■ REQUIRED ACTION: Below are entries. Reproduce exactly the lines between the line holding "Cutoff | 600 eV |" and the line holding "At the start: pressure", inclusive, and only those.

■ DATASET:
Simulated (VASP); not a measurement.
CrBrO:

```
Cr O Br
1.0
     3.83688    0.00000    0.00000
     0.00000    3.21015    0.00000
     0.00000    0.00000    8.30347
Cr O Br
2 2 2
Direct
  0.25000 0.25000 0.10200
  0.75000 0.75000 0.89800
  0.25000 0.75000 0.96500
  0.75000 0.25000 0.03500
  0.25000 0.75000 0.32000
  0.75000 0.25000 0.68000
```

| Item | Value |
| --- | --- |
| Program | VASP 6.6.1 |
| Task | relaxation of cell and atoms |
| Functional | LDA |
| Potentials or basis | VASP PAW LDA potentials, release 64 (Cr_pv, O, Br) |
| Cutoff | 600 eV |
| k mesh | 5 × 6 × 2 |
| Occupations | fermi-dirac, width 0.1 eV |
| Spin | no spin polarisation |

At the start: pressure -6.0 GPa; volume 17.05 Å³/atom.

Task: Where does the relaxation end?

■ REPLY:
| Cutoff | 600 eV |
| k mesh | 5 × 6 × 2 |
| Occupations | fermi-dirac, width 0.1 eV |
| Spin | no spin polarisation |

At the start: pressure -6.0 GPa; volume 17.05 Å³/atom.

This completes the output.